——

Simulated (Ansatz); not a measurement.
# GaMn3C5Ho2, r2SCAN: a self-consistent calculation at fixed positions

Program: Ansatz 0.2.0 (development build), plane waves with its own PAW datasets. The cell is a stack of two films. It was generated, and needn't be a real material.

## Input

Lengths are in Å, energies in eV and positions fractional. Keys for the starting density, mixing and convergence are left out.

——

Return, please, the lines of the data from the first through the line containing "# GaMn3C5Ho2, r2SCAN: a", both kept, exactly as they stand and nothing more.

Simulated (Ansatz); not a measurement.
# GaMn3C5Ho2, r2SCAN: a self-consistent calculation at fixed positions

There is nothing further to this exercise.